» **Exercise**
The response must consist of the lines below from the one with "- Free energy: -13743.1979" through the one with "- Spin: not polarised", exactly as they appear and with both ends kept.

» **Data excerpts**
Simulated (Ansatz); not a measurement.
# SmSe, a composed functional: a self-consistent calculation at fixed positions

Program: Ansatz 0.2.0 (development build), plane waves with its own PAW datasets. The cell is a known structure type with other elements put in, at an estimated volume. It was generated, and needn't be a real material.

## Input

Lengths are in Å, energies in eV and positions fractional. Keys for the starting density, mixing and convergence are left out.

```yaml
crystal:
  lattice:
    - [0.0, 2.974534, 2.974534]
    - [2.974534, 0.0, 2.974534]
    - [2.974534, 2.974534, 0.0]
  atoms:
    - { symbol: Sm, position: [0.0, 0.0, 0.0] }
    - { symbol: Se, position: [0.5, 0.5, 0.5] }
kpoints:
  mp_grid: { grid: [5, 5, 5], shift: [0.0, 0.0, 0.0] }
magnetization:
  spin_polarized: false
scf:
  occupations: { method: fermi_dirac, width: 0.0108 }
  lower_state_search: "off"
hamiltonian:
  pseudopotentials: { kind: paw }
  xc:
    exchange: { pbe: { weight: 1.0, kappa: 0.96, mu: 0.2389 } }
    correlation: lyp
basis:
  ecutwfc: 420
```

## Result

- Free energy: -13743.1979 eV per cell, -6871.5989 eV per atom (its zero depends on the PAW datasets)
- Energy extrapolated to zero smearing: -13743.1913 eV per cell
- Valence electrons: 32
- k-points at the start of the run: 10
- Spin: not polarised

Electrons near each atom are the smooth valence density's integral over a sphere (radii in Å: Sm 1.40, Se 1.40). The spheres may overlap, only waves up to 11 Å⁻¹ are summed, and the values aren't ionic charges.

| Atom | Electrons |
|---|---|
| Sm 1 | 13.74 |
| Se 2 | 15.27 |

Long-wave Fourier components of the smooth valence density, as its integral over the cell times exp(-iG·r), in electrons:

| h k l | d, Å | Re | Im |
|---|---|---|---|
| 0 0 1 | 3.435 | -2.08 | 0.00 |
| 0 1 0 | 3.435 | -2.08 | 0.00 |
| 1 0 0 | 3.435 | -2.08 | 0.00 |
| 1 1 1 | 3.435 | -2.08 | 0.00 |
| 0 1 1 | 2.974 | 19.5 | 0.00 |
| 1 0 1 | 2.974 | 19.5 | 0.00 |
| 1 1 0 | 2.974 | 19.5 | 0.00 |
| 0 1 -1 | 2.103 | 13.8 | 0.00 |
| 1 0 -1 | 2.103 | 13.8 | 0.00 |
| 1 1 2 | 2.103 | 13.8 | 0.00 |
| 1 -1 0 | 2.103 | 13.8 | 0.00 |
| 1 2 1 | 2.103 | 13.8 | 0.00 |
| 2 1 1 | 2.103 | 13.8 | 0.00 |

» **Written answer**
- Free energy: -13743.1979 eV per cell, -6871.5989 eV per atom (its zero depends on the PAW datasets)
- Energy extrapolated to zero smearing: -13743.1913 eV per cell
- Valence electrons: 32
- k-points at the start of the run: 10
- Spin: not polarised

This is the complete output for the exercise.